## BRIEF
What you give must be exactly the lines of the material from the first through the line that contains "Question: Fit a", inclusive, and no others.

## GIVEN INFORMATION
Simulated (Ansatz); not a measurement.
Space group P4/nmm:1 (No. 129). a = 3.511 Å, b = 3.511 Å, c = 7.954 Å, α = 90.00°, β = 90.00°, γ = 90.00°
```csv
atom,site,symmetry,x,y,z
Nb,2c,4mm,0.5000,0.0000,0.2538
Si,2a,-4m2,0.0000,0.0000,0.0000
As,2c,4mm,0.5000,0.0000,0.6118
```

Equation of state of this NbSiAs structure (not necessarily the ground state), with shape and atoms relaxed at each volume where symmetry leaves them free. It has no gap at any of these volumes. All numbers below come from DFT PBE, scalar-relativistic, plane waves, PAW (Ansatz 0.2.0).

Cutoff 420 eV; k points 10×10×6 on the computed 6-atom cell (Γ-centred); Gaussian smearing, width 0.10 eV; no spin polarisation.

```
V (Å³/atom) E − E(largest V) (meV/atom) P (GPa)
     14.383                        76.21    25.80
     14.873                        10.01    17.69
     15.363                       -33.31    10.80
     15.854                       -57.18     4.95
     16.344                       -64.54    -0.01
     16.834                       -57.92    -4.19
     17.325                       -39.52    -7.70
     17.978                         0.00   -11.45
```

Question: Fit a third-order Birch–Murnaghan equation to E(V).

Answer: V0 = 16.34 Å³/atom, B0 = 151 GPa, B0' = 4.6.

## EXERCISE SOLUTION
Simulated (Ansatz); not a measurement.
Space group P4/nmm:1 (No. 129). a = 3.511 Å, b = 3.511 Å, c = 7.954 Å, α = 90.00°, β = 90.00°, γ = 90.00°
```csv
atom,site,symmetry,x,y,z
Nb,2c,4mm,0.5000,0.0000,0.2538
Si,2a,-4m2,0.0000,0.0000,0.0000
As,2c,4mm,0.5000,0.0000,0.6118
```

Equation of state of this NbSiAs structure (not necessarily the ground state), with shape and atoms relaxed at each volume where symmetry leaves them free. It has no gap at any of these volumes. All numbers below come from DFT PBE, scalar-relativistic, plane waves, PAW (Ansatz 0.2.0).

Cutoff 420 eV; k points 10×10×6 on the computed 6-atom cell (Γ-centred); Gaussian smearing, width 0.10 eV; no spin polarisation.

```
V (Å³/atom) E − E(largest V) (meV/atom) P (GPa)
     14.383                        76.21    25.80
     14.873                        10.01    17.69
     15.363                       -33.31    10.80
     15.854                       -57.18     4.95
     16.344                       -64.54    -0.01
     16.834                       -57.92    -4.19
     17.325                       -39.52    -7.70
     17.978                         0.00   -11.45
```

Question: Fit a third-order Birch–Murnaghan equation to E(V).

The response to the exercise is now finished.